BEGIN Extracted entries
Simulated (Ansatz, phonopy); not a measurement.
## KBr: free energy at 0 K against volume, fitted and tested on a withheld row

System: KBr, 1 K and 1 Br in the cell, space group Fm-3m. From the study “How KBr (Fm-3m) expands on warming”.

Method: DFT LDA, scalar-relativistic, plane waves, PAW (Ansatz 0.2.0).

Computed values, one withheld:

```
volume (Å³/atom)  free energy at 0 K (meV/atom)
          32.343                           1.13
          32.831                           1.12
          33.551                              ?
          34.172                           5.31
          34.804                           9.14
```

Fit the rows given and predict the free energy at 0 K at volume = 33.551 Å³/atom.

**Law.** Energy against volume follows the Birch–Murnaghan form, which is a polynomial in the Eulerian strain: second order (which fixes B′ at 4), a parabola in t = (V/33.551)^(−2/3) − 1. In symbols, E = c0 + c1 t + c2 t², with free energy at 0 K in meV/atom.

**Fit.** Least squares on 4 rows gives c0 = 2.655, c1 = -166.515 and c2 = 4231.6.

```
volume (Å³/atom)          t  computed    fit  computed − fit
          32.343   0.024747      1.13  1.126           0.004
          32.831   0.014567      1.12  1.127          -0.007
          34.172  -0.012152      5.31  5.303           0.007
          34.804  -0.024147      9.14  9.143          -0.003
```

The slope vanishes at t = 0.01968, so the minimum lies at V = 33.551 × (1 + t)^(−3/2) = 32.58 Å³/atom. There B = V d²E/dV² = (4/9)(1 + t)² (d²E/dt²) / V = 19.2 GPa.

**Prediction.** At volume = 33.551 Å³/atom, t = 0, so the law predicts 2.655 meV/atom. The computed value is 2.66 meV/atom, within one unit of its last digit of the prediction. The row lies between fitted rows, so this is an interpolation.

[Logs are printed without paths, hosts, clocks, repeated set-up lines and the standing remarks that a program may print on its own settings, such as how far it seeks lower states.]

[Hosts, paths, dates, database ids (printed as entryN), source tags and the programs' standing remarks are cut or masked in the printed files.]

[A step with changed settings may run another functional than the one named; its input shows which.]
END Extracted entries

## Work item
Your answer should consist only of the lines above between the line holding "c2 = 4231.6." and the line holding "[Hosts, paths, dates, database", inclusive, each transcribed exactly.

## Answer area
**Fit.** Least squares on 4 rows gives c0 = 2.655, c1 = -166.515 and c2 = 4231.6.

```
volume (Å³/atom)          t  computed    fit  computed − fit
          32.343   0.024747      1.13  1.126           0.004
          32.831   0.014567      1.12  1.127          -0.007
          34.172  -0.012152      5.31  5.303           0.007
          34.804  -0.024147      9.14  9.143          -0.003
```

The slope vanishes at t = 0.01968, so the minimum lies at V = 33.551 × (1 + t)^(−3/2) = 32.58 Å³/atom. There B = V d²E/dV² = (4/9)(1 + t)² (d²E/dt²) / V = 19.2 GPa.

**Prediction.** At volume = 33.551 Å³/atom, t = 0, so the law predicts 2.655 meV/atom. The computed value is 2.66 meV/atom, within one unit of its last digit of the prediction. The row lies between fitted rows, so this is an interpolation.

[Logs are printed without paths, hosts, clocks, repeated set-up lines and the standing remarks that a program may print on its own settings, such as how far it seeks lower states.]

[Hosts, paths, dates, database ids (printed as entryN), source tags and the programs' standing remarks are cut or masked in the printed files.]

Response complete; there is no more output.